- **Work order**:
Please reproduce the full set of data below exactly.

□ □ □ □ □ □ □

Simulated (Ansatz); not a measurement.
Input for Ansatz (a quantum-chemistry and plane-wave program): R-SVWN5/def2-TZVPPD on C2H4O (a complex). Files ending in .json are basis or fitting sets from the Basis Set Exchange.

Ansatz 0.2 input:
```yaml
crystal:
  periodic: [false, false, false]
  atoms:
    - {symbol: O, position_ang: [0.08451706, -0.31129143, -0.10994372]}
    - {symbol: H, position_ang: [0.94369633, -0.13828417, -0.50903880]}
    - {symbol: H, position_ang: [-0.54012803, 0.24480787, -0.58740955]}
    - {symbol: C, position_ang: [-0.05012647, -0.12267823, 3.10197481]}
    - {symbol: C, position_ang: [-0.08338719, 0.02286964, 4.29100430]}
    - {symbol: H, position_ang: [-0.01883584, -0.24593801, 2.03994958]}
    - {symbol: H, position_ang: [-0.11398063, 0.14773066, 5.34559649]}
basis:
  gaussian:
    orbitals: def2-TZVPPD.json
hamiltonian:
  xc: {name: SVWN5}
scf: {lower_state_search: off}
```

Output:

□ □ □ □ □ □ □

- **Response**:
Simulated (Ansatz); not a measurement.
Input for Ansatz (a quantum-chemistry and plane-wave program): R-SVWN5/def2-TZVPPD on C2H4O (a complex). Files ending in .json are basis or fitting sets from the Basis Set Exchange.

Ansatz 0.2 input:
```yaml
crystal:
  periodic: [false, false, false]
  atoms:
    - {symbol: O, position_ang: [0.08451706, -0.31129143, -0.10994372]}
    - {symbol: H, position_ang: [0.94369633, -0.13828417, -0.50903880]}
    - {symbol: H, position_ang: [-0.54012803, 0.24480787, -0.58740955]}
    - {symbol: C, position_ang: [-0.05012647, -0.12267823, 3.10197481]}
    - {symbol: C, position_ang: [-0.08338719, 0.02286964, 4.29100430]}
    - {symbol: H, position_ang: [-0.01883584, -0.24593801, 2.03994958]}
    - {symbol: H, position_ang: [-0.11398063, 0.14773066, 5.34559649]}
basis:
  gaussian:
    orbitals: def2-TZVPPD.json
hamiltonian:
  xc: {name: SVWN5}
scf: {lower_state_search: off}
```

Output:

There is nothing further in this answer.